_ _ _ _

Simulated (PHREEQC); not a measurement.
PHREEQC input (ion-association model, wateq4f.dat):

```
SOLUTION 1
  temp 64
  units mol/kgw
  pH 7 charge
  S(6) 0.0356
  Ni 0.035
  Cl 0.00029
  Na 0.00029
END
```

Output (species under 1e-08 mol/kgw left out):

_ _ _ _

Work request →
An exact transcript of all the records is the expected result.

Answer section →
Simulated (PHREEQC); not a measurement.
PHREEQC input (ion-association model, wateq4f.dat):

```
SOLUTION 1
  temp 64
  units mol/kgw
  pH 7 charge
  S(6) 0.0356
  Ni 0.035
  Cl 0.00029
  Na 0.00029
END
```

Output (species under 1e-08 mol/kgw left out):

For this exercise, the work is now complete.